From the first record to the last, write out each one exactly.

Source data
*-*-*
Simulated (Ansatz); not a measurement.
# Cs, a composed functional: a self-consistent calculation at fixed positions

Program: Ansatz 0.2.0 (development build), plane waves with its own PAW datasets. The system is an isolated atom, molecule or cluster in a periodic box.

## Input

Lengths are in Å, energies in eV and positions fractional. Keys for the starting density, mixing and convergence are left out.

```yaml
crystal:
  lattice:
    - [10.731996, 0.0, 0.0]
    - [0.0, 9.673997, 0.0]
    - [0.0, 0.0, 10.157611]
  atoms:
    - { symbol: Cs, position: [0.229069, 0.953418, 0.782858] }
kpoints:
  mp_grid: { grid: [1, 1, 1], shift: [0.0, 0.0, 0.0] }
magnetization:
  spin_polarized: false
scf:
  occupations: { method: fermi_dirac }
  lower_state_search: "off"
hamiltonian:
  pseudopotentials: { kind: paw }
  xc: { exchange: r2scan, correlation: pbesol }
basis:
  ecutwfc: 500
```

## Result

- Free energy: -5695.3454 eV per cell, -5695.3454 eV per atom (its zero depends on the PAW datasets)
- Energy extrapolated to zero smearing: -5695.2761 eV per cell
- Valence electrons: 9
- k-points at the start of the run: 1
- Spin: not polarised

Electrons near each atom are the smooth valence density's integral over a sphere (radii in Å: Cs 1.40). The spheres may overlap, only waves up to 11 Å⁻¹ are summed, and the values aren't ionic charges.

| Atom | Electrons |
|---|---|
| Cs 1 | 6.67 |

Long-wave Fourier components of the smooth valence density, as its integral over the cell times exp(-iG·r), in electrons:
*-*-*

Answer space
Simulated (Ansatz); not a measurement.
# Cs, a composed functional: a self-consistent calculation at fixed positions

Program: Ansatz 0.2.0 (development build), plane waves with its own PAW datasets. The system is an isolated atom, molecule or cluster in a periodic box.

## Input

Lengths are in Å, energies in eV and positions fractional. Keys for the starting density, mixing and convergence are left out.

```yaml
crystal:
  lattice:
    - [10.731996, 0.0, 0.0]
    - [0.0, 9.673997, 0.0]
    - [0.0, 0.0, 10.157611]
  atoms:
    - { symbol: Cs, position: [0.229069, 0.953418, 0.782858] }
kpoints:
  mp_grid: { grid: [1, 1, 1], shift: [0.0, 0.0, 0.0] }
magnetization:
  spin_polarized: false
scf:
  occupations: { method: fermi_dirac }
  lower_state_search: "off"
hamiltonian:
  pseudopotentials: { kind: paw }
  xc: { exchange: r2scan, correlation: pbesol }
basis:
  ecutwfc: 500
```

## Result

- Free energy: -5695.3454 eV per cell, -5695.3454 eV per atom (its zero depends on the PAW datasets)
- Energy extrapolated to zero smearing: -5695.2761 eV per cell
- Valence electrons: 9
- k-points at the start of the run: 1
- Spin: not polarised

Electrons near each atom are the smooth valence density's integral over a sphere (radii in Å: Cs 1.40). The spheres may overlap, only waves up to 11 Å⁻¹ are summed, and the values aren't ionic charges.

| Atom | Electrons |
|---|---|
| Cs 1 | 6.67 |

Long-wave Fourier components of the smooth valence density, as its integral over the cell times exp(-iG·r), in electrons:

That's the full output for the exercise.